Print the whole listing again, exactly as it stands.

###

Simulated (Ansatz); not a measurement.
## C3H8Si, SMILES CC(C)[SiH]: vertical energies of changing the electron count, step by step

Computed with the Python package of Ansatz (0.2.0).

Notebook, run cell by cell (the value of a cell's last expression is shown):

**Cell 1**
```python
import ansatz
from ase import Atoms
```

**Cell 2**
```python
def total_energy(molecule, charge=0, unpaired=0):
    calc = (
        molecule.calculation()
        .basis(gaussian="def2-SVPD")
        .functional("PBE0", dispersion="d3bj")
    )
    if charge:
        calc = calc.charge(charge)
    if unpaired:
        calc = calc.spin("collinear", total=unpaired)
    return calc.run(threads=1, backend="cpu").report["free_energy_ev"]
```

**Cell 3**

###

EXERCISE RESPONSE –
Simulated (Ansatz); not a measurement.
## C3H8Si, SMILES CC(C)[SiH]: vertical energies of changing the electron count, step by step

Computed with the Python package of Ansatz (0.2.0).

Notebook, run cell by cell (the value of a cell's last expression is shown):

**Cell 1**
```python
import ansatz
from ase import Atoms
```

**Cell 2**
```python
def total_energy(molecule, charge=0, unpaired=0):
    calc = (
        molecule.calculation()
        .basis(gaussian="def2-SVPD")
        .functional("PBE0", dispersion="d3bj")
    )
    if charge:
        calc = calc.charge(charge)
    if unpaired:
        calc = calc.spin("collinear", total=unpaired)
    return calc.run(threads=1, backend="cpu").report["free_energy_ev"]
```

**Cell 3**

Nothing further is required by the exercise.